_Activity_
Word for word, copy each record that comes after this.

_Excerpted data_
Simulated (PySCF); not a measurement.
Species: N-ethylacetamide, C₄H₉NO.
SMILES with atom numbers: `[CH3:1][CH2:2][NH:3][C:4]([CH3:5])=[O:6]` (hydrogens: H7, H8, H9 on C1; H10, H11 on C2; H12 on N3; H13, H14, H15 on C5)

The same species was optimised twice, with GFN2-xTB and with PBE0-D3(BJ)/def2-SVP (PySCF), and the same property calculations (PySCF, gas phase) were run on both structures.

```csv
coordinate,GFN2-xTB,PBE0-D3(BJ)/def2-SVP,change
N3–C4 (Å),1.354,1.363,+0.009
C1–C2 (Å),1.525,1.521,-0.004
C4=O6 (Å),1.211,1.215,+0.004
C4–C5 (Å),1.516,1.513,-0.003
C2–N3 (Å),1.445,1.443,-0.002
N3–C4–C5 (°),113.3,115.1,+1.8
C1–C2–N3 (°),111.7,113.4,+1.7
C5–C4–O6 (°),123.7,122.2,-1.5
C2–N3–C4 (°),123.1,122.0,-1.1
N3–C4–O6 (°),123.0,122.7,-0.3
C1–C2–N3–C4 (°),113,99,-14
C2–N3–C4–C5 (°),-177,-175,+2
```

_Expected answer_
Simulated (PySCF); not a measurement.
Species: N-ethylacetamide, C₄H₉NO.
SMILES with atom numbers: `[CH3:1][CH2:2][NH:3][C:4]([CH3:5])=[O:6]` (hydrogens: H7, H8, H9 on C1; H10, H11 on C2; H12 on N3; H13, H14, H15 on C5)

The same species was optimised twice, with GFN2-xTB and with PBE0-D3(BJ)/def2-SVP (PySCF), and the same property calculations (PySCF, gas phase) were run on both structures.

```csv
coordinate,GFN2-xTB,PBE0-D3(BJ)/def2-SVP,change
N3–C4 (Å),1.354,1.363,+0.009
C1–C2 (Å),1.525,1.521,-0.004
C4=O6 (Å),1.211,1.215,+0.004
C4–C5 (Å),1.516,1.513,-0.003
C2–N3 (Å),1.445,1.443,-0.002
N3–C4–C5 (°),113.3,115.1,+1.8
C1–C2–N3 (°),111.7,113.4,+1.7
C5–C4–O6 (°),123.7,122.2,-1.5
C2–N3–C4 (°),123.1,122.0,-1.1
N3–C4–O6 (°),123.0,122.7,-0.3
C1–C2–N3–C4 (°),113,99,-14
C2–N3–C4–C5 (°),-177,-175,+2
```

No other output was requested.